Please give every entry again, exactly as it reads.

## [Dataset extract]
◇ ◇ ◇ ◇ ◇ ◇ ◇

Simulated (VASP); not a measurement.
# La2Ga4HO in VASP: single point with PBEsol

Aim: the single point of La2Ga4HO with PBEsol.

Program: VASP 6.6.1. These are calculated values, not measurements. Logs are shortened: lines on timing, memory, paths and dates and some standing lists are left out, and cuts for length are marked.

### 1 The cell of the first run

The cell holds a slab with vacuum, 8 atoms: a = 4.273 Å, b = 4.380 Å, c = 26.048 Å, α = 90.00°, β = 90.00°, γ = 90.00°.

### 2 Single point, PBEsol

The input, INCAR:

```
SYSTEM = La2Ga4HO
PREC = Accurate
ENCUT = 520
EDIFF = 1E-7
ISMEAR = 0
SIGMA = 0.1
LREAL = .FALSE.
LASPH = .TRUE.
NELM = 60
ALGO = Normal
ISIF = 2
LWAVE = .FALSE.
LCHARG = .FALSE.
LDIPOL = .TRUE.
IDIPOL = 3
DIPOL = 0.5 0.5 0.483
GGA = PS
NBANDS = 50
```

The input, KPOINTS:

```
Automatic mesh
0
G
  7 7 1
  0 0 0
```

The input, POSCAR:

◇ ◇ ◇ ◇ ◇ ◇ ◇

## [Written response]
Simulated (VASP); not a measurement.
# La2Ga4HO in VASP: single point with PBEsol

Aim: the single point of La2Ga4HO with PBEsol.

Program: VASP 6.6.1. These are calculated values, not measurements. Logs are shortened: lines on timing, memory, paths and dates and some standing lists are left out, and cuts for length are marked.

### 1 The cell of the first run

The cell holds a slab with vacuum, 8 atoms: a = 4.273 Å, b = 4.380 Å, c = 26.048 Å, α = 90.00°, β = 90.00°, γ = 90.00°.

### 2 Single point, PBEsol

The input, INCAR:

```
SYSTEM = La2Ga4HO
PREC = Accurate
ENCUT = 520
EDIFF = 1E-7
ISMEAR = 0
SIGMA = 0.1
LREAL = .FALSE.
LASPH = .TRUE.
NELM = 60
ALGO = Normal
ISIF = 2
LWAVE = .FALSE.
LCHARG = .FALSE.
LDIPOL = .TRUE.
IDIPOL = 3
DIPOL = 0.5 0.5 0.483
GGA = PS
NBANDS = 50
```

The input, KPOINTS:

```
Automatic mesh
0
G
  7 7 1
  0 0 0
```

The input, POSCAR:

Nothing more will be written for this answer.